*** Source information ***

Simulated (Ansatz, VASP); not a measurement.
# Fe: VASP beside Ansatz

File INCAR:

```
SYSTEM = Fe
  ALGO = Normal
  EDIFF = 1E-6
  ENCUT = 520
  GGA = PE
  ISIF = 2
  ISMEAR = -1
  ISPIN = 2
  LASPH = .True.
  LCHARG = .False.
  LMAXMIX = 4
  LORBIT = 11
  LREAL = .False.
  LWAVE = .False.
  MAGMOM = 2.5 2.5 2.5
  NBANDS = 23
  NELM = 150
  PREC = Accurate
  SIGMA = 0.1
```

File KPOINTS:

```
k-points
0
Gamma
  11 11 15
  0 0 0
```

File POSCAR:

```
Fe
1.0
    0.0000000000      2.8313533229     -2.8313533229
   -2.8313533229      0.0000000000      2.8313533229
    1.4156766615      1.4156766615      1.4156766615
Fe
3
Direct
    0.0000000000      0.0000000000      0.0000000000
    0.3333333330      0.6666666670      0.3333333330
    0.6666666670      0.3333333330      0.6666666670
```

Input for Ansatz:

*** End of Source information ***

* [Work request]:
Would you please give the data above again, exactly as it appears?

* [Task response]:
Simulated (Ansatz, VASP); not a measurement.
# Fe: VASP beside Ansatz

File INCAR:

```
SYSTEM = Fe
  ALGO = Normal
  EDIFF = 1E-6
  ENCUT = 520
  GGA = PE
  ISIF = 2
  ISMEAR = -1
  ISPIN = 2
  LASPH = .True.
  LCHARG = .False.
  LMAXMIX = 4
  LORBIT = 11
  LREAL = .False.
  LWAVE = .False.
  MAGMOM = 2.5 2.5 2.5
  NBANDS = 23
  NELM = 150
  PREC = Accurate
  SIGMA = 0.1
```

File KPOINTS:

```
k-points
0
Gamma
  11 11 15
  0 0 0
```

File POSCAR:

```
Fe
1.0
    0.0000000000      2.8313533229     -2.8313533229
   -2.8313533229      0.0000000000      2.8313533229
    1.4156766615      1.4156766615      1.4156766615
Fe
3
Direct
    0.0000000000      0.0000000000      0.0000000000
    0.3333333330      0.6666666670      0.3333333330
    0.6666666670      0.3333333330      0.6666666670
```

Input for Ansatz:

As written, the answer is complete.